**Listed entries**
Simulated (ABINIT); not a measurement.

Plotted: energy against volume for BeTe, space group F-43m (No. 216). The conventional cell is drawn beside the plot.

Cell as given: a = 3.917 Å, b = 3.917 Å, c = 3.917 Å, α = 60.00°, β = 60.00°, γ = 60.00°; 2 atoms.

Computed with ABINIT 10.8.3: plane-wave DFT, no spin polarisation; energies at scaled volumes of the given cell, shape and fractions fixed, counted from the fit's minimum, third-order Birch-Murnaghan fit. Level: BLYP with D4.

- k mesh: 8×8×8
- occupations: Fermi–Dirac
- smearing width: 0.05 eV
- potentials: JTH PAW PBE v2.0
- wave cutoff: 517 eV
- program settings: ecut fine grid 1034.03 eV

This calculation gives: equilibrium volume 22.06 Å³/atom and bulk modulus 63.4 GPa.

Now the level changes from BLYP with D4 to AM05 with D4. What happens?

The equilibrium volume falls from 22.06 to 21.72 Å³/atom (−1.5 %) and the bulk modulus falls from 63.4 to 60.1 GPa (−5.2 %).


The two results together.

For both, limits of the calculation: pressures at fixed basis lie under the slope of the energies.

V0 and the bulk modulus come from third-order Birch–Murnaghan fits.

**Activity**
Set down all of the lines above without altering a word.

**Response box**
Simulated (ABINIT); not a measurement.

Plotted: energy against volume for BeTe, space group F-43m (No. 216). The conventional cell is drawn beside the plot.

Cell as given: a = 3.917 Å, b = 3.917 Å, c = 3.917 Å, α = 60.00°, β = 60.00°, γ = 60.00°; 2 atoms.

Computed with ABINIT 10.8.3: plane-wave DFT, no spin polarisation; energies at scaled volumes of the given cell, shape and fractions fixed, counted from the fit's minimum, third-order Birch-Murnaghan fit. Level: BLYP with D4.

- k mesh: 8×8×8
- occupations: Fermi–Dirac
- smearing width: 0.05 eV
- potentials: JTH PAW PBE v2.0
- wave cutoff: 517 eV
- program settings: ecut fine grid 1034.03 eV

This calculation gives: equilibrium volume 22.06 Å³/atom and bulk modulus 63.4 GPa.

Now the level changes from BLYP with D4 to AM05 with D4. What happens?

The equilibrium volume falls from 22.06 to 21.72 Å³/atom (−1.5 %) and the bulk modulus falls from 63.4 to 60.1 GPa (−5.2 %).


The two results together.

For both, limits of the calculation: pressures at fixed basis lie under the slope of the energies.

V0 and the bulk modulus come from third-order Birch–Murnaghan fits.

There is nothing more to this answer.